++++ RECORDS SHOWN

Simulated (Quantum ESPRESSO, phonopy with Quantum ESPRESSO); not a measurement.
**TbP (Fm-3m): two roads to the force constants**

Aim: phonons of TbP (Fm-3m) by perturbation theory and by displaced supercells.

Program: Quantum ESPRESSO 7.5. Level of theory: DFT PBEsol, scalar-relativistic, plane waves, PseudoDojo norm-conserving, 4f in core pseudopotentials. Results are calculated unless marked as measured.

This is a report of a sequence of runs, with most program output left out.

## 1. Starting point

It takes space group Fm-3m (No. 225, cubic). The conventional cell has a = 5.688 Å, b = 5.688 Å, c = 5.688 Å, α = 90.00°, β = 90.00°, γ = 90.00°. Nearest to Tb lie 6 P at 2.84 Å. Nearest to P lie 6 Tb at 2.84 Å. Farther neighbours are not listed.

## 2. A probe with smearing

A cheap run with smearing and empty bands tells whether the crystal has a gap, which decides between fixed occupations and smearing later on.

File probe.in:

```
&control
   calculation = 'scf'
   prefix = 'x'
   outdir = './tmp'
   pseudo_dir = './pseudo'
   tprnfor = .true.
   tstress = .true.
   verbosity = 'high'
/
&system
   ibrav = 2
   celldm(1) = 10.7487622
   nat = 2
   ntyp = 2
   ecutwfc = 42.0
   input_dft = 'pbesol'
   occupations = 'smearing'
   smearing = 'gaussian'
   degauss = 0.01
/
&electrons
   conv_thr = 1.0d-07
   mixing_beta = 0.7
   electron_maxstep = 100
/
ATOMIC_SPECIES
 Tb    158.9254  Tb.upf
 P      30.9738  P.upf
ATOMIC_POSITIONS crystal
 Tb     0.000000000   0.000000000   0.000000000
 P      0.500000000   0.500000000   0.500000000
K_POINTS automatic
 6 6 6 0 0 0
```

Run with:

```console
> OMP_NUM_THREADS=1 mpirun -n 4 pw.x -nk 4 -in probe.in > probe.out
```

++++++++

■ EXERCISE ■
Reproduce the lines of the records exactly, from the first one through the line that contains "Aim: phonons of".

■ ANSWER SPACE ■
Simulated (Quantum ESPRESSO, phonopy with Quantum ESPRESSO); not a measurement.
**TbP (Fm-3m): two roads to the force constants**

Aim: phonons of TbP (Fm-3m) by perturbation theory and by displaced supercells.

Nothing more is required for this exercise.